** Data extract follows **

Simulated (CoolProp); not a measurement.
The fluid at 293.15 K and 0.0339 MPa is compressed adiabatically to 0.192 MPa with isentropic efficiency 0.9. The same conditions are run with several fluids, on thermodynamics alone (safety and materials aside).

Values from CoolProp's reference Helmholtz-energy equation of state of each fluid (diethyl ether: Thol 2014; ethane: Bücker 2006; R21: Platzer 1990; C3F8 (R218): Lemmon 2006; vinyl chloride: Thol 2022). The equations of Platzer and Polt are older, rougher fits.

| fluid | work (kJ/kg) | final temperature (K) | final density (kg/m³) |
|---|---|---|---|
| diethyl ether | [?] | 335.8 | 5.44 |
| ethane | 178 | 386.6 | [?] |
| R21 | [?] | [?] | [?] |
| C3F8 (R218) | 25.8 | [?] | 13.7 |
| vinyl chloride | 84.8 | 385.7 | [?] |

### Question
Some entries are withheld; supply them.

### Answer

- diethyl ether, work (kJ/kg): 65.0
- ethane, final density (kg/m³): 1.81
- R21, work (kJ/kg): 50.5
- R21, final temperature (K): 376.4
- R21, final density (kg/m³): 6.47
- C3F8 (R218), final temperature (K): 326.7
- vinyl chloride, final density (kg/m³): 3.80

** End of Data extract **

◆ Action item ◆
Please output all the lines above exactly as given.

◆ Written reply ◆
Simulated (CoolProp); not a measurement.
The fluid at 293.15 K and 0.0339 MPa is compressed adiabatically to 0.192 MPa with isentropic efficiency 0.9. The same conditions are run with several fluids, on thermodynamics alone (safety and materials aside).

Values from CoolProp's reference Helmholtz-energy equation of state of each fluid (diethyl ether: Thol 2014; ethane: Bücker 2006; R21: Platzer 1990; C3F8 (R218): Lemmon 2006; vinyl chloride: Thol 2022). The equations of Platzer and Polt are older, rougher fits.

| fluid | work (kJ/kg) | final temperature (K) | final density (kg/m³) |
|---|---|---|---|
| diethyl ether | [?] | 335.8 | 5.44 |
| ethane | 178 | 386.6 | [?] |
| R21 | [?] | [?] | [?] |
| C3F8 (R218) | 25.8 | [?] | 13.7 |
| vinyl chloride | 84.8 | 385.7 | [?] |

### Question
Some entries are withheld; supply them.

### Answer

- diethyl ether, work (kJ/kg): 65.0
- ethane, final density (kg/m³): 1.81
- R21, work (kJ/kg): 50.5
- R21, final temperature (K): 376.4
- R21, final density (kg/m³): 6.47
- C3F8 (R218), final temperature (K): 326.7
- vinyl chloride, final density (kg/m³): 3.80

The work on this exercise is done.